ASSIGNED TASK :: Starting with the first line and ending with the one that holds "Relaxed with LDA.", retype the entries exactly.

*** Opening DATA SHOWN ***

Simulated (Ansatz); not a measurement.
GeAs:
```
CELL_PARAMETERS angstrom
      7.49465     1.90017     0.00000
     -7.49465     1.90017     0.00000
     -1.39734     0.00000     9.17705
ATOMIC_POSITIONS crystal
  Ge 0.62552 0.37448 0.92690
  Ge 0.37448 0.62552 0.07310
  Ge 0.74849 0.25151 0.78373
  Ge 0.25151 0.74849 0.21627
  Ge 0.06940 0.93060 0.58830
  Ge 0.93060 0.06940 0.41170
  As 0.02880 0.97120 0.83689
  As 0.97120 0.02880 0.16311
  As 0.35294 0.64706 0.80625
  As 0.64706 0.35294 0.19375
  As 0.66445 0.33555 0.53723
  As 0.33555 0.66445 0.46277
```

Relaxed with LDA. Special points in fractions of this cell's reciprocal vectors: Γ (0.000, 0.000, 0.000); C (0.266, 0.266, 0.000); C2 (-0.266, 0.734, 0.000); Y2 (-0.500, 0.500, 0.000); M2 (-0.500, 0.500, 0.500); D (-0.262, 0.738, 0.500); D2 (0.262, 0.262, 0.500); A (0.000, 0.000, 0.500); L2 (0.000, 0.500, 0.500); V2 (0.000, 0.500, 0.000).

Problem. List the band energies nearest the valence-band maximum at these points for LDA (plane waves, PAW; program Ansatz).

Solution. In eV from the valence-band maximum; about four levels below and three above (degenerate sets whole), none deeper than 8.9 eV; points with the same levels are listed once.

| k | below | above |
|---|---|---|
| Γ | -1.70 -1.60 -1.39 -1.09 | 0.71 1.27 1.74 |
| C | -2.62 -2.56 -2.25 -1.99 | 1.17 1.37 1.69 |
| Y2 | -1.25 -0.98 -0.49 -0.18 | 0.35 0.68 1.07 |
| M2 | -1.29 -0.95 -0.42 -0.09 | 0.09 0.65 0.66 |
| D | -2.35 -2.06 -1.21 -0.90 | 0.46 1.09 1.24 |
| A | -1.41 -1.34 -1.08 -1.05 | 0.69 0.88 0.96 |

*** Closing DATA SHOWN ***

TASK SOLUTION ::
Simulated (Ansatz); not a measurement.
GeAs:
```
CELL_PARAMETERS angstrom
      7.49465     1.90017     0.00000
     -7.49465     1.90017     0.00000
     -1.39734     0.00000     9.17705
ATOMIC_POSITIONS crystal
  Ge 0.62552 0.37448 0.92690
  Ge 0.37448 0.62552 0.07310
  Ge 0.74849 0.25151 0.78373
  Ge 0.25151 0.74849 0.21627
  Ge 0.06940 0.93060 0.58830
  Ge 0.93060 0.06940 0.41170
  As 0.02880 0.97120 0.83689
  As 0.97120 0.02880 0.16311
  As 0.35294 0.64706 0.80625
  As 0.64706 0.35294 0.19375
  As 0.66445 0.33555 0.53723
  As 0.33555 0.66445 0.46277
```

Relaxed with LDA. Special points in fractions of this cell's reciprocal vectors: Γ (0.000, 0.000, 0.000); C (0.266, 0.266, 0.000); C2 (-0.266, 0.734, 0.000); Y2 (-0.500, 0.500, 0.000); M2 (-0.500, 0.500, 0.500); D (-0.262, 0.738, 0.500); D2 (0.262, 0.262, 0.500); A (0.000, 0.000, 0.500); L2 (0.000, 0.500, 0.500); V2 (0.000, 0.500, 0.000).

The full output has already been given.